**Work task:** Repeat, exactly as written, the lines of the records below from the first through the line with "### Step 1. The cell of the first run", but none past it.

**Supplied information:**
——————
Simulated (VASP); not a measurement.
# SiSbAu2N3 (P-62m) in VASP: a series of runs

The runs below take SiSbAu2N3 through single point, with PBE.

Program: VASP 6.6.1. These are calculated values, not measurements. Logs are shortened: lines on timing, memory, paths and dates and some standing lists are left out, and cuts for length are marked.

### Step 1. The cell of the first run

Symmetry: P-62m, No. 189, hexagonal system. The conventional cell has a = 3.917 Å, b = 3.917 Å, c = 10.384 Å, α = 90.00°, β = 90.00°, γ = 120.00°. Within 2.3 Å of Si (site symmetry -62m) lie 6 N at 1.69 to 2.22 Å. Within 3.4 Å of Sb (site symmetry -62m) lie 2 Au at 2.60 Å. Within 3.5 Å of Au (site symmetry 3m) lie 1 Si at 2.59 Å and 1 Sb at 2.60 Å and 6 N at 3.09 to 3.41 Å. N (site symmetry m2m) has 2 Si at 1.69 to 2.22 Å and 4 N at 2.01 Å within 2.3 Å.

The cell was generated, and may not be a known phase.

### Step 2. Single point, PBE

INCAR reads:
——————

**Answer area:**
Simulated (VASP); not a measurement.
# SiSbAu2N3 (P-62m) in VASP: a series of runs

The runs below take SiSbAu2N3 through single point, with PBE.

Program: VASP 6.6.1. These are calculated values, not measurements. Logs are shortened: lines on timing, memory, paths and dates and some standing lists are left out, and cuts for length are marked.

### Step 1. The cell of the first run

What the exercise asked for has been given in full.